+-------+
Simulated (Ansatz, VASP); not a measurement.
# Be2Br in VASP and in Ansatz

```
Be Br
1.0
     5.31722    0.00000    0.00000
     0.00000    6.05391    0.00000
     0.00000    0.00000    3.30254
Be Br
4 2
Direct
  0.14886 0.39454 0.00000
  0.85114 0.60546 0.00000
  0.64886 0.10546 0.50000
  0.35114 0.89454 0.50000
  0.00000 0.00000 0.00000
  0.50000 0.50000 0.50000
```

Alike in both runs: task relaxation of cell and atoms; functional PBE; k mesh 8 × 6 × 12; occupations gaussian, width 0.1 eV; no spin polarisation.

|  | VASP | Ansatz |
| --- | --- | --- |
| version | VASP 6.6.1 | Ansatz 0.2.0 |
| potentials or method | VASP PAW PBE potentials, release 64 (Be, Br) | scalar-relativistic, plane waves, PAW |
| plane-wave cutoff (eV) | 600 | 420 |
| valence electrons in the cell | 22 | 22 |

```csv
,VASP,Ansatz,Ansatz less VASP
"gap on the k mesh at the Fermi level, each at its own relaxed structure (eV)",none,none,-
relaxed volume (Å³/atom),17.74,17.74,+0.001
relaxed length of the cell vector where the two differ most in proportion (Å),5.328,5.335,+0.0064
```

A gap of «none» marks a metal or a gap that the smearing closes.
+-------+

- [Requirement]: Copy nothing beyond the line containing "Ansatz 0.2.0 |". Transcribe exactly from the first line of the entries down to that line, inclusive.

- [Problem solution]:
Simulated (Ansatz, VASP); not a measurement.
# Be2Br in VASP and in Ansatz

```
Be Br
1.0
     5.31722    0.00000    0.00000
     0.00000    6.05391    0.00000
     0.00000    0.00000    3.30254
Be Br
4 2
Direct
  0.14886 0.39454 0.00000
  0.85114 0.60546 0.00000
  0.64886 0.10546 0.50000
  0.35114 0.89454 0.50000
  0.00000 0.00000 0.00000
  0.50000 0.50000 0.50000
```

Alike in both runs: task relaxation of cell and atoms; functional PBE; k mesh 8 × 6 × 12; occupations gaussian, width 0.1 eV; no spin polarisation.

|  | VASP | Ansatz |
| --- | --- | --- |
| version | VASP 6.6.1 | Ansatz 0.2.0 |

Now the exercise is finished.